****************
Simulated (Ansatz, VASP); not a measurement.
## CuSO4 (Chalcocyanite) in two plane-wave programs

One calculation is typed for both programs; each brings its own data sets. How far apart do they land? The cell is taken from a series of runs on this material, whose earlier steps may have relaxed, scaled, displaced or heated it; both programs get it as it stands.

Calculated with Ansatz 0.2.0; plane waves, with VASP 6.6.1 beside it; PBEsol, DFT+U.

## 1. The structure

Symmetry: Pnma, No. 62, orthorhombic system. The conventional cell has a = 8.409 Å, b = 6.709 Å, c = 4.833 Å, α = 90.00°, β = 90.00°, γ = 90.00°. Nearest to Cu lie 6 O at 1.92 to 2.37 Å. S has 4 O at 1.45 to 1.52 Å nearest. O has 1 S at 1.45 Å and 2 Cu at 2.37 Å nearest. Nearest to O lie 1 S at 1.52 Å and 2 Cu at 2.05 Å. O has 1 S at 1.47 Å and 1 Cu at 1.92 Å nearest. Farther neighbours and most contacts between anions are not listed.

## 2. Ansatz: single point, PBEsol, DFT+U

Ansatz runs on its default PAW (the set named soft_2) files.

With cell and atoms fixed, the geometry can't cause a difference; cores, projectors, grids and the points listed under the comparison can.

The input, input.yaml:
****************

Work order:
Word for word, set down the lines from the beginning of the records through the line that holds "## 1. The structure". Leave out the rest.

Exercise result:
Simulated (Ansatz, VASP); not a measurement.
## CuSO4 (Chalcocyanite) in two plane-wave programs

One calculation is typed for both programs; each brings its own data sets. How far apart do they land? The cell is taken from a series of runs on this material, whose earlier steps may have relaxed, scaled, displaced or heated it; both programs get it as it stands.

Calculated with Ansatz 0.2.0; plane waves, with VASP 6.6.1 beside it; PBEsol, DFT+U.

## 1. The structure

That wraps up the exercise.